• [Task item]: The listing below contains a span that opens with the line containing "VASP beside Ansatz**" and closes with the line containing "The cell was". Return that span exactly.

[[ Data section open ]]
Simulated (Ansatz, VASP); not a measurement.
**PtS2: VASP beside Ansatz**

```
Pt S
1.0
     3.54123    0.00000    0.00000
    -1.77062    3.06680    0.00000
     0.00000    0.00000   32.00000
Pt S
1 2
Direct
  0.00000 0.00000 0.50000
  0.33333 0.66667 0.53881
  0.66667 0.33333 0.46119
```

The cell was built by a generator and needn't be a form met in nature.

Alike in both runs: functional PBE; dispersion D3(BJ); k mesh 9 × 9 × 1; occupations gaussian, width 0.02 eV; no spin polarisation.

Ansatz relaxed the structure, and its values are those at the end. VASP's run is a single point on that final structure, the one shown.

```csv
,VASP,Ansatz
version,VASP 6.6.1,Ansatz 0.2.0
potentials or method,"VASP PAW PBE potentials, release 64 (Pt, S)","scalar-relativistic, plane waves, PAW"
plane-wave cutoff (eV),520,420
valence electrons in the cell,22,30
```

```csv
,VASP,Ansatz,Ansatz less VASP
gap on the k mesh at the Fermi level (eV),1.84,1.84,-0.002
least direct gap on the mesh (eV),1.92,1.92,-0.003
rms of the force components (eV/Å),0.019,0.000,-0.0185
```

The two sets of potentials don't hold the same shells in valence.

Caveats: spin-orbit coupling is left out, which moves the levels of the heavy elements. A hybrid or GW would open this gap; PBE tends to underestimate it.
[[ Data section closed ]]

• [Exercise result]:
**PtS2: VASP beside Ansatz**

```
Pt S
1.0
     3.54123    0.00000    0.00000
    -1.77062    3.06680    0.00000
     0.00000    0.00000   32.00000
Pt S
1 2
Direct
  0.00000 0.00000 0.50000
  0.33333 0.66667 0.53881
  0.66667 0.33333 0.46119
```

The cell was built by a generator and needn't be a form met in nature.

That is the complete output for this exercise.